§ **Assigned task**: Repeat the records below line by line, exactly, finishing on the line that contains "atom: -0.224 eV".

§ **Entries provided**:
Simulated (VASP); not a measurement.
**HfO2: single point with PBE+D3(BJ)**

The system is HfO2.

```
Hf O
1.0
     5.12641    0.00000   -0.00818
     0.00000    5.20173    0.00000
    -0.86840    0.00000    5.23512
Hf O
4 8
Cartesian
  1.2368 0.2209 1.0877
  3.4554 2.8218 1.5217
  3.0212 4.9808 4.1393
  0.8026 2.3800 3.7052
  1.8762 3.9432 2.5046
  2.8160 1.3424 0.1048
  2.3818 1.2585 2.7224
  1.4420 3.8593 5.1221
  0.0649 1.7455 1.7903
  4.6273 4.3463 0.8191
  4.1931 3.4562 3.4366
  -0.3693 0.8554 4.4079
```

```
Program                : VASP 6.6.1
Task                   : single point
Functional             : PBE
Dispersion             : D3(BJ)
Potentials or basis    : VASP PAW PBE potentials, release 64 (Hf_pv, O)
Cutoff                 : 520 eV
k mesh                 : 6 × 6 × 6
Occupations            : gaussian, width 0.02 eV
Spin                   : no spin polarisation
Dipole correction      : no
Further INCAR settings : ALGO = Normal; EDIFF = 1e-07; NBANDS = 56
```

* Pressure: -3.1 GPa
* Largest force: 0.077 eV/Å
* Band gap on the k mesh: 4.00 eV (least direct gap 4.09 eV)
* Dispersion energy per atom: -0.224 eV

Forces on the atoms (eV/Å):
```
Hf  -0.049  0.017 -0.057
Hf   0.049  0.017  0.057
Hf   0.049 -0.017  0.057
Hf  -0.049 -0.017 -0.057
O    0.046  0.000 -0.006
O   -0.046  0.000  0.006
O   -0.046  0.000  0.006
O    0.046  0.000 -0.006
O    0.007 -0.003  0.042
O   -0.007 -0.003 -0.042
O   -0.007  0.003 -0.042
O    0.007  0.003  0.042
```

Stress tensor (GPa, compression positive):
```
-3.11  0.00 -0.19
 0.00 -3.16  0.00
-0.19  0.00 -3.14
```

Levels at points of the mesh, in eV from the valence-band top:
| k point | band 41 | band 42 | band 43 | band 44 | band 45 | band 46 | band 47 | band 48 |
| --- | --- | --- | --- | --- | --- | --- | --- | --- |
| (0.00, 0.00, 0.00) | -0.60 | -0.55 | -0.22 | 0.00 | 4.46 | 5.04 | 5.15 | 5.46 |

§ **Your response**:
Simulated (VASP); not a measurement.
**HfO2: single point with PBE+D3(BJ)**

The system is HfO2.

```
Hf O
1.0
     5.12641    0.00000   -0.00818
     0.00000    5.20173    0.00000
    -0.86840    0.00000    5.23512
Hf O
4 8
Cartesian
  1.2368 0.2209 1.0877
  3.4554 2.8218 1.5217
  3.0212 4.9808 4.1393
  0.8026 2.3800 3.7052
  1.8762 3.9432 2.5046
  2.8160 1.3424 0.1048
  2.3818 1.2585 2.7224
  1.4420 3.8593 5.1221
  0.0649 1.7455 1.7903
  4.6273 4.3463 0.8191
  4.1931 3.4562 3.4366
  -0.3693 0.8554 4.4079
```

```
Program                : VASP 6.6.1
Task                   : single point
Functional             : PBE
Dispersion             : D3(BJ)
Potentials or basis    : VASP PAW PBE potentials, release 64 (Hf_pv, O)
Cutoff                 : 520 eV
k mesh                 : 6 × 6 × 6
Occupations            : gaussian, width 0.02 eV
Spin                   : no spin polarisation
Dipole correction      : no
Further INCAR settings : ALGO = Normal; EDIFF = 1e-07; NBANDS = 56
```

* Pressure: -3.1 GPa
* Largest force: 0.077 eV/Å
* Band gap on the k mesh: 4.00 eV (least direct gap 4.09 eV)
* Dispersion energy per atom: -0.224 eV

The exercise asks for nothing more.